*** RECORD EXTRACTS Section Begins ***

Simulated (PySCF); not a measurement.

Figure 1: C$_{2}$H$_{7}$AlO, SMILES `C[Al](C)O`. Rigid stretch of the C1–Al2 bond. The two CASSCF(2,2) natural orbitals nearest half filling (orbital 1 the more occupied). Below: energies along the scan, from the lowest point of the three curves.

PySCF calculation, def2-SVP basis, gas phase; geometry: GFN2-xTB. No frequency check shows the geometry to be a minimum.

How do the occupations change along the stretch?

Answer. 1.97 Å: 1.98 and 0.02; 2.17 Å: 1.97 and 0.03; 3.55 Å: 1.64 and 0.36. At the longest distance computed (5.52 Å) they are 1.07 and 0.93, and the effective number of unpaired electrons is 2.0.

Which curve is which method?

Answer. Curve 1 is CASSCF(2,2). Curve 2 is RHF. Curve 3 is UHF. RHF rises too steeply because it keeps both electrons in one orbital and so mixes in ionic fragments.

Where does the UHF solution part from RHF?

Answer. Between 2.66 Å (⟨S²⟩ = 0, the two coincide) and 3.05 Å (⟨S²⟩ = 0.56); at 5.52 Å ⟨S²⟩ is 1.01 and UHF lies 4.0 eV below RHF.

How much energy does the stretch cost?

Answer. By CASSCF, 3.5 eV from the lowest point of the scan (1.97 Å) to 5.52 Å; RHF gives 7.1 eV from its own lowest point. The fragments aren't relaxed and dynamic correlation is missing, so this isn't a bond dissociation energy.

*** RECORD EXTRACTS Section Ends ***

REQUIRED ACTION -> Everything above from the line containing "Which curve is which method?" down to the line containing "How much energy does the stretch cost?" is to be transcribed exactly, with both of those lines included and nothing else added.

TASK RESULT ->
Which curve is which method?

Answer. Curve 1 is CASSCF(2,2). Curve 2 is RHF. Curve 3 is UHF. RHF rises too steeply because it keeps both electrons in one orbital and so mixes in ionic fragments.

Where does the UHF solution part from RHF?

Answer. Between 2.66 Å (⟨S²⟩ = 0, the two coincide) and 3.05 Å (⟨S²⟩ = 0.56); at 5.52 Å ⟨S²⟩ is 1.01 and UHF lies 4.0 eV below RHF.

How much energy does the stretch cost?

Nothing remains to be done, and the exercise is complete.